• **Exercise**:
All records need to be reproduced exactly. Keep every word as it is.

#### Dataset content

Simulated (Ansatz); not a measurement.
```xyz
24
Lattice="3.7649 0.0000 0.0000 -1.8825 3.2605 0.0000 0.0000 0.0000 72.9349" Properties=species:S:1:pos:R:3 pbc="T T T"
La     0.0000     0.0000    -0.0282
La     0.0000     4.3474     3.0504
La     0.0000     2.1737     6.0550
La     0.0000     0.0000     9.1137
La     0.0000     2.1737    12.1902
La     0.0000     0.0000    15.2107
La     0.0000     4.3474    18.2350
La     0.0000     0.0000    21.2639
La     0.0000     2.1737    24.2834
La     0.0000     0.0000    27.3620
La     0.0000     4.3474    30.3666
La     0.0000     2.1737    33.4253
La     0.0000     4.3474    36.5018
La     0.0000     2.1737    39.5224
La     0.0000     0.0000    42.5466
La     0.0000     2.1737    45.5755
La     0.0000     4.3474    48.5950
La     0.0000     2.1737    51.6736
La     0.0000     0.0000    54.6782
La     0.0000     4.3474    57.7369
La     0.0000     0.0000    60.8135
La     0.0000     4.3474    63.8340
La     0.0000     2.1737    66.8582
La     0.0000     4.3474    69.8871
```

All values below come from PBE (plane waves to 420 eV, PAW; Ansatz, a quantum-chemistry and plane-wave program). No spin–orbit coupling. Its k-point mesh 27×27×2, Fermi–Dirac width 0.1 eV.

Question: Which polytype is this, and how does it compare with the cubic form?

########

• **Answer space**:
Simulated (Ansatz); not a measurement.
```xyz
24
Lattice="3.7649 0.0000 0.0000 -1.8825 3.2605 0.0000 0.0000 0.0000 72.9349" Properties=species:S:1:pos:R:3 pbc="T T T"
La     0.0000     0.0000    -0.0282
La     0.0000     4.3474     3.0504
La     0.0000     2.1737     6.0550
La     0.0000     0.0000     9.1137
La     0.0000     2.1737    12.1902
La     0.0000     0.0000    15.2107
La     0.0000     4.3474    18.2350
La     0.0000     0.0000    21.2639
La     0.0000     2.1737    24.2834
La     0.0000     0.0000    27.3620
La     0.0000     4.3474    30.3666
La     0.0000     2.1737    33.4253
La     0.0000     4.3474    36.5018
La     0.0000     2.1737    39.5224
La     0.0000     0.0000    42.5466
La     0.0000     2.1737    45.5755
La     0.0000     4.3474    48.5950
La     0.0000     2.1737    51.6736
La     0.0000     0.0000    54.6782
La     0.0000     4.3474    57.7369
La     0.0000     0.0000    60.8135
La     0.0000     4.3474    63.8340
La     0.0000     2.1737    66.8582
La     0.0000     4.3474    69.8871
```

All values below come from PBE (plane waves to 420 eV, PAW; Ansatz, a quantum-chemistry and plane-wave program). No spin–orbit coupling. Its k-point mesh 27×27×2, Fermi–Dirac width 0.1 eV.

Question: Which polytype is this, and how does it compare with the cubic form?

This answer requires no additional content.